» **Extracted data**:
· · · ·

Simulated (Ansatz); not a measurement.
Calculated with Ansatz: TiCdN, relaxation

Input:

· · · ·

» **Work instruction**: Print every line you see above, exactly as written.

» **Response box**:
Simulated (Ansatz); not a measurement.
Calculated with Ansatz: TiCdN, relaxation

Input:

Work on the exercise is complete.